Work request:
The lines from the start of the listing through the line containing "Space group P4/nmm:1" should be printed exactly, and no other lines should be printed.

BEGIN Entries provided

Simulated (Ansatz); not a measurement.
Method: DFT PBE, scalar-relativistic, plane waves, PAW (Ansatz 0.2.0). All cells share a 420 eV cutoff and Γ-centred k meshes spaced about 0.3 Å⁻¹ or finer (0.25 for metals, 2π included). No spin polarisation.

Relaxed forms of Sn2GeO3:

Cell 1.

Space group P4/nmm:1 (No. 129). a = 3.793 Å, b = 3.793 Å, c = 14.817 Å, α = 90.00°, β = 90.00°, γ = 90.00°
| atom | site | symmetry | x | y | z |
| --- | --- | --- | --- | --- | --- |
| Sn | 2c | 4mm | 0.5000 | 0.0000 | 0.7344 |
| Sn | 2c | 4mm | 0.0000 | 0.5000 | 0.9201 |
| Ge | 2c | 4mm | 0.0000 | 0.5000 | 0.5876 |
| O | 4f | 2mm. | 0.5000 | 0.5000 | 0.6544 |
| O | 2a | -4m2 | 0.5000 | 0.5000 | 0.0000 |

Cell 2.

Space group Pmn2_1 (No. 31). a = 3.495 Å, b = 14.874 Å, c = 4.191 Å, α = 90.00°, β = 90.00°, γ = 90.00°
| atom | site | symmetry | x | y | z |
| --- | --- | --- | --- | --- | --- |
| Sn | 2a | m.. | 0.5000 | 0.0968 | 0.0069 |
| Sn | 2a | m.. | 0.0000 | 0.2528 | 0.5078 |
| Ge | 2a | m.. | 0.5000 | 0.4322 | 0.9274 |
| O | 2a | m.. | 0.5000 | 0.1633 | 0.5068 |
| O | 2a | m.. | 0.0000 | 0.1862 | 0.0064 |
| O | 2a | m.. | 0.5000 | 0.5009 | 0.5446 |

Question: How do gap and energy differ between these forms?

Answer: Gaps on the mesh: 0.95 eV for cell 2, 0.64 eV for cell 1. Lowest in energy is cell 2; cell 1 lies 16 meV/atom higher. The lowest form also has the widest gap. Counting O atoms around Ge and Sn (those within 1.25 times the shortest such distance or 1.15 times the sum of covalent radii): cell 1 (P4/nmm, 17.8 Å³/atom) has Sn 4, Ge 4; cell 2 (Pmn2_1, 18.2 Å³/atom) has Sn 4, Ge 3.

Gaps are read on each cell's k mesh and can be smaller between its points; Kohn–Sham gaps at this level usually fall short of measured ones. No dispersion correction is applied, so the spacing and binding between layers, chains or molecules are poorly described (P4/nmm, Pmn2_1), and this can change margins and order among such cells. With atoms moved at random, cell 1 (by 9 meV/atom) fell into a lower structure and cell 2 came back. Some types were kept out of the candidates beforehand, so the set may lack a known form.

END Entries provided

Your solution:
Simulated (Ansatz); not a measurement.
Method: DFT PBE, scalar-relativistic, plane waves, PAW (Ansatz 0.2.0). All cells share a 420 eV cutoff and Γ-centred k meshes spaced about 0.3 Å⁻¹ or finer (0.25 for metals, 2π included). No spin polarisation.

Relaxed forms of Sn2GeO3:

Cell 1.

Space group P4/nmm:1 (No. 129). a = 3.793 Å, b = 3.793 Å, c = 14.817 Å, α = 90.00°, β = 90.00°, γ = 90.00°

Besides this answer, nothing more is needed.